SUPPLIED RECORDS
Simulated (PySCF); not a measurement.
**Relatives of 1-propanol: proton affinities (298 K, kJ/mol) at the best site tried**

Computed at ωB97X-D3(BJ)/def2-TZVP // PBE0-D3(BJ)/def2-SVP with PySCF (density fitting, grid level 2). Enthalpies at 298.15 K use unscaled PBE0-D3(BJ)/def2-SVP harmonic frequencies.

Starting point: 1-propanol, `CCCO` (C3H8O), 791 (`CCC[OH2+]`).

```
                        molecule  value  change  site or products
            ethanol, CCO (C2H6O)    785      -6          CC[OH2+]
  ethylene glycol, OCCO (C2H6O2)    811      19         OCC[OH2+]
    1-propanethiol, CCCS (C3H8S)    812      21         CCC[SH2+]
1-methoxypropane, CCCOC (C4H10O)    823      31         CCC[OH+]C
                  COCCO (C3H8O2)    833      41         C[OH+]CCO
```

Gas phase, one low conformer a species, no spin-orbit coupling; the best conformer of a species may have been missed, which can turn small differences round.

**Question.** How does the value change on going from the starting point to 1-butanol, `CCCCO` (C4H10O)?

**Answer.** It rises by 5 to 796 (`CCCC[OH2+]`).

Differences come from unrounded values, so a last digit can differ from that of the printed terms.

ASSIGNMENT
If a line falls between the first line of the entries and the line containing "best site tried**", or is one of those two, restate it word for word; leave all other lines out.

RESPONSE AREA
Simulated (PySCF); not a measurement.
**Relatives of 1-propanol: proton affinities (298 K, kJ/mol) at the best site tried**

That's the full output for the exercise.